» **ASSIGNED TASK**:
The lines from the top of the listing through the one containing "In the annular" are to be retyped exactly, with no other lines.

» **DATASET ENTRIES**:
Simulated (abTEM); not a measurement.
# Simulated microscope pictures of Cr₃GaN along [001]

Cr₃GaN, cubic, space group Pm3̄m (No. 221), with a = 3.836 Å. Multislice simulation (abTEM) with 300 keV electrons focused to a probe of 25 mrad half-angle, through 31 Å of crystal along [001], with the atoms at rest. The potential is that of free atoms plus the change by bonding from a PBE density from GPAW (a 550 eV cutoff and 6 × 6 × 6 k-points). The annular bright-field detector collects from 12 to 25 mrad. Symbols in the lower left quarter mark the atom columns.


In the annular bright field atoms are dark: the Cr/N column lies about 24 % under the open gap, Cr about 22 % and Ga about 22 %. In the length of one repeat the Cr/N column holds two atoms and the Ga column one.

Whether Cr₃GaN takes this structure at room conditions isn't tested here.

» **ANSWER AREA**:
Simulated (abTEM); not a measurement.
# Simulated microscope pictures of Cr₃GaN along [001]

Cr₃GaN, cubic, space group Pm3̄m (No. 221), with a = 3.836 Å. Multislice simulation (abTEM) with 300 keV electrons focused to a probe of 25 mrad half-angle, through 31 Å of crystal along [001], with the atoms at rest. The potential is that of free atoms plus the change by bonding from a PBE density from GPAW (a 550 eV cutoff and 6 × 6 × 6 k-points). The annular bright-field detector collects from 12 to 25 mrad. Symbols in the lower left quarter mark the atom columns.


In the annular bright field atoms are dark: the Cr/N column lies about 24 % under the open gap, Cr about 22 % and Ga about 22 %. In the length of one repeat the Cr/N column holds two atoms and the Ga column one.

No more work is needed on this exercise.